ACTION ITEM: Restate the opening lines of the material below word for word, stopping after the line that contains "Task: How do".

+ + + +

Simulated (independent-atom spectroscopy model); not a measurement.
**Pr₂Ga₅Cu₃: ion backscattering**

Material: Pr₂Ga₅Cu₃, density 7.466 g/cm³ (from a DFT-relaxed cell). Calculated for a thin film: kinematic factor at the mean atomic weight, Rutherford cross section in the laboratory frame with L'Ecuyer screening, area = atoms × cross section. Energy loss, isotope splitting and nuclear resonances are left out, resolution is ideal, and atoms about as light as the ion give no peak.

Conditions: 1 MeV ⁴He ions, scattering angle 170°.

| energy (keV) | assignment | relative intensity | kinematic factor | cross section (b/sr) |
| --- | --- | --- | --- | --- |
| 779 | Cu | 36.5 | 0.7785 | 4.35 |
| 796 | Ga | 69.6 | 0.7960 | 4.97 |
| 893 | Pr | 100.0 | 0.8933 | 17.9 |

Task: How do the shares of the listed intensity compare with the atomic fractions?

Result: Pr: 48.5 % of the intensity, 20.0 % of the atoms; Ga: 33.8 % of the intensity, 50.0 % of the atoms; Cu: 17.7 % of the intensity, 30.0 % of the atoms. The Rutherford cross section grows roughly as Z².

+ + + +

WORKED SOLUTION:
Simulated (independent-atom spectroscopy model); not a measurement.
**Pr₂Ga₅Cu₃: ion backscattering**

Material: Pr₂Ga₅Cu₃, density 7.466 g/cm³ (from a DFT-relaxed cell). Calculated for a thin film: kinematic factor at the mean atomic weight, Rutherford cross section in the laboratory frame with L'Ecuyer screening, area = atoms × cross section. Energy loss, isotope splitting and nuclear resonances are left out, resolution is ideal, and atoms about as light as the ion give no peak.

Conditions: 1 MeV ⁴He ions, scattering angle 170°.

| energy (keV) | assignment | relative intensity | kinematic factor | cross section (b/sr) |
| --- | --- | --- | --- | --- |
| 779 | Cu | 36.5 | 0.7785 | 4.35 |
| 796 | Ga | 69.6 | 0.7960 | 4.97 |
| 893 | Pr | 100.0 | 0.8933 | 17.9 |

Task: How do the shares of the listed intensity compare with the atomic fractions?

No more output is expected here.